▶ [Work request] Looking at the listing below, retype exactly the lines starting at the one containing "Program: Ansatz 0.2.0." and ending at the one containing "## 1. The system as given", both included, and nothing else.

▶ [Excerpted records]
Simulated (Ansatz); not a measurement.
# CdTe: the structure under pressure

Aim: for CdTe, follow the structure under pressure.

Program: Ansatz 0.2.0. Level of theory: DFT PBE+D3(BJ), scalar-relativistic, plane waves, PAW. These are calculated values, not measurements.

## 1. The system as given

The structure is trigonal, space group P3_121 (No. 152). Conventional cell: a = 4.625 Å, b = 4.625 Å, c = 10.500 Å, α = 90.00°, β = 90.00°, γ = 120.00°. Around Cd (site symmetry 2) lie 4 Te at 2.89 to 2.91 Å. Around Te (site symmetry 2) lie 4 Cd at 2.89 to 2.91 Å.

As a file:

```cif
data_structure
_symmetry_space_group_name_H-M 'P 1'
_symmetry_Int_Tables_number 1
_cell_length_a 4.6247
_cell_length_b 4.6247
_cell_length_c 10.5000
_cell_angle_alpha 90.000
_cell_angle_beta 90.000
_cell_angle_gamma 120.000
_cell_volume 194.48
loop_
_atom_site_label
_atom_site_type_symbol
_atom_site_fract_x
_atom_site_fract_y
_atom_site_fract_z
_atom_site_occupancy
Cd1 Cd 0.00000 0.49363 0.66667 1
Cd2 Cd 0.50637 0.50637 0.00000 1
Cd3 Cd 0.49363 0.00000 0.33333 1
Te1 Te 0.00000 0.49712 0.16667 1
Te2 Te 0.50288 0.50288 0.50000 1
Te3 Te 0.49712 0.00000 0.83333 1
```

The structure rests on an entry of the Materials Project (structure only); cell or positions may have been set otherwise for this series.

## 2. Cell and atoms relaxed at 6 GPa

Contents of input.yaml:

▶ [Task output]
Program: Ansatz 0.2.0. Level of theory: DFT PBE+D3(BJ), scalar-relativistic, plane waves, PAW. These are calculated values, not measurements.

## 1. The system as given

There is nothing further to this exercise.